### Given records
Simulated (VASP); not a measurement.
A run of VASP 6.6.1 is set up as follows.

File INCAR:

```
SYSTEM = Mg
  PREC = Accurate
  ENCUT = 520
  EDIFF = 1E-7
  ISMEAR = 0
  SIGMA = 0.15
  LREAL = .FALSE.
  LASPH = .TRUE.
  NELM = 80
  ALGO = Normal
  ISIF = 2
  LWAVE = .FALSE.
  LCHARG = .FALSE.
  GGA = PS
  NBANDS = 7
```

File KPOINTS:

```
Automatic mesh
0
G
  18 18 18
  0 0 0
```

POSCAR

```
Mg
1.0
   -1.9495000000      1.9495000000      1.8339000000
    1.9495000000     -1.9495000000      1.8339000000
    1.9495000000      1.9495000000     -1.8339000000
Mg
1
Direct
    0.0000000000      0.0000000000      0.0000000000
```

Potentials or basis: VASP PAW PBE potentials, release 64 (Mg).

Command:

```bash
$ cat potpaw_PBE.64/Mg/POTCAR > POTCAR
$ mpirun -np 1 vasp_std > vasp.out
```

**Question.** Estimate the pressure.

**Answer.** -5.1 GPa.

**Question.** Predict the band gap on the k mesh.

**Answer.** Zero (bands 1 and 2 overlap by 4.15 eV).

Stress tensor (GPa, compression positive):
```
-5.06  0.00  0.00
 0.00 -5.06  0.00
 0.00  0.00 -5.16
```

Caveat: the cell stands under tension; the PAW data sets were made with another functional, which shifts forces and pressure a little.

### Work item
After reading the listing, write out every line of it exactly.

### Problem solution
Simulated (VASP); not a measurement.
A run of VASP 6.6.1 is set up as follows.

File INCAR:

```
SYSTEM = Mg
  PREC = Accurate
  ENCUT = 520
  EDIFF = 1E-7
  ISMEAR = 0
  SIGMA = 0.15
  LREAL = .FALSE.
  LASPH = .TRUE.
  NELM = 80
  ALGO = Normal
  ISIF = 2
  LWAVE = .FALSE.
  LCHARG = .FALSE.
  GGA = PS
  NBANDS = 7
```

File KPOINTS:

```
Automatic mesh
0
G
  18 18 18
  0 0 0
```

POSCAR

```
Mg
1.0
   -1.9495000000      1.9495000000      1.8339000000
    1.9495000000     -1.9495000000      1.8339000000
    1.9495000000      1.9495000000     -1.8339000000
Mg
1
Direct
    0.0000000000      0.0000000000      0.0000000000
```

Potentials or basis: VASP PAW PBE potentials, release 64 (Mg).

Command:

```bash
$ cat potpaw_PBE.64/Mg/POTCAR > POTCAR
$ mpirun -np 1 vasp_std > vasp.out
```

**Question.** Estimate the pressure.

**Answer.** -5.1 GPa.

**Question.** Predict the band gap on the k mesh.

**Answer.** Zero (bands 1 and 2 overlap by 4.15 eV).

Stress tensor (GPa, compression positive):
```
-5.06  0.00  0.00
 0.00 -5.06  0.00
 0.00  0.00 -5.16
```

Caveat: the cell stands under tension; the PAW data sets were made with another functional, which shifts forces and pressure a little.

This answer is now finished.